━━━━━━━━━━━━━━━━━━━━
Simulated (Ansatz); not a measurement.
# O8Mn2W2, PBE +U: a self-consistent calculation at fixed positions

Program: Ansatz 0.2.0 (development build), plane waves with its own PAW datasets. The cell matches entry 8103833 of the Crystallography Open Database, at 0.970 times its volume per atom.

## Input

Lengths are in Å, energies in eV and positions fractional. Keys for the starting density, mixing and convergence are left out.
━━━━━━━━━━━━━━━━━━━━

**Assignment:**
Take the lines from the top of the data through the one that contains "# O8Mn2W2, PBE" and copy them exactly, leaving out every line after it.

**Answer area:**
Simulated (Ansatz); not a measurement.
# O8Mn2W2, PBE +U: a self-consistent calculation at fixed positions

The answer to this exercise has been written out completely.